Look below for the line that has "Aim: the single point of La with LDA.". Set down the lines from there through the line that has "the first run**", exactly as written.

_Exercise data:_
━━━━━━━━━━━━━━━━

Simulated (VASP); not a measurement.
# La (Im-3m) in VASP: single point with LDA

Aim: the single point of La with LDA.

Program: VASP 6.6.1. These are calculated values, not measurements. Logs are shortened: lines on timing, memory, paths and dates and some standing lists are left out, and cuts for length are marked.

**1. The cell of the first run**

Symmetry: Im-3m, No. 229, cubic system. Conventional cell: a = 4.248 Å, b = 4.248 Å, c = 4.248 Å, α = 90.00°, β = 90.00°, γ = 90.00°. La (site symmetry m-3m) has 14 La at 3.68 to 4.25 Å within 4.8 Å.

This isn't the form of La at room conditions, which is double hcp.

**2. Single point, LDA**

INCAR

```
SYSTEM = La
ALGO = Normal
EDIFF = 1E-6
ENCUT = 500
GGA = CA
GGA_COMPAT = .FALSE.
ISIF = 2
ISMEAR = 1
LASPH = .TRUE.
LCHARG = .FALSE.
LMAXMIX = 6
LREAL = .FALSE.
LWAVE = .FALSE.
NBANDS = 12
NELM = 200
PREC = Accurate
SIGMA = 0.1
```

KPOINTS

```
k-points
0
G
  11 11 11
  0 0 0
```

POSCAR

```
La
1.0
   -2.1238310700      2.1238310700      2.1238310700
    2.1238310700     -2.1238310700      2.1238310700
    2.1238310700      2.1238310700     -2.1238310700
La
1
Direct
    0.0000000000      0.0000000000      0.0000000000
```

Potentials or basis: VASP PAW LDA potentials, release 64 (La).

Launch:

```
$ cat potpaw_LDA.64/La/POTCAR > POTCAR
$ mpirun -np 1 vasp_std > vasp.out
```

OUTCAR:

━━━━━━━━━━━━━━━━

_Exercise solution:_
Aim: the single point of La with LDA.

Program: VASP 6.6.1. These are calculated values, not measurements. Logs are shortened: lines on timing, memory, paths and dates and some standing lists are left out, and cuts for length are marked.

**1. The cell of the first run**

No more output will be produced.